=== Extracted records ===

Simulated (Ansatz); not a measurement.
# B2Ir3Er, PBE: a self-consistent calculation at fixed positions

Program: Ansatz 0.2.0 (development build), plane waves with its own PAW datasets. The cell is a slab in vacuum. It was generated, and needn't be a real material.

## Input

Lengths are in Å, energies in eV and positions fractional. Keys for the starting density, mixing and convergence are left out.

===

## Brief
Each record above is to be written out again exactly.

## Exercise response
Simulated (Ansatz); not a measurement.
# B2Ir3Er, PBE: a self-consistent calculation at fixed positions

Program: Ansatz 0.2.0 (development build), plane waves with its own PAW datasets. The cell is a slab in vacuum. It was generated, and needn't be a real material.

## Input

Lengths are in Å, energies in eV and positions fractional. Keys for the starting density, mixing and convergence are left out.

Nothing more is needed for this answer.